---------- Provided records
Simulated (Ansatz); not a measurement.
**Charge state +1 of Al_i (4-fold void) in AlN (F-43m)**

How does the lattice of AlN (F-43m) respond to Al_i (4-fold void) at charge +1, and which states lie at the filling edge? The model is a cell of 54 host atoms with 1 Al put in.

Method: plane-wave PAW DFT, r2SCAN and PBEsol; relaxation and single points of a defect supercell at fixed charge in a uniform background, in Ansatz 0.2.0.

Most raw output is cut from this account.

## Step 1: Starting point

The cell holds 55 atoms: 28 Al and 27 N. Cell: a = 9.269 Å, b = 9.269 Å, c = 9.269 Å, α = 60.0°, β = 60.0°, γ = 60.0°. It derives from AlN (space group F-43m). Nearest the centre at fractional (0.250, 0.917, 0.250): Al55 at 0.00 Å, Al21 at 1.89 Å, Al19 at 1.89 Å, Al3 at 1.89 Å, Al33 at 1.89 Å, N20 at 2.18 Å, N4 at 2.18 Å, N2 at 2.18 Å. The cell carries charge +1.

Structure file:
--------------------

Work task – Reproduce verbatim only this range: the first line of the material through the line that contains "How does the", inclusive.

Answer area –
Simulated (Ansatz); not a measurement.
**Charge state +1 of Al_i (4-fold void) in AlN (F-43m)**

How does the lattice of AlN (F-43m) respond to Al_i (4-fold void) at charge +1, and which states lie at the filling edge? The model is a cell of 54 host atoms with 1 Al put in.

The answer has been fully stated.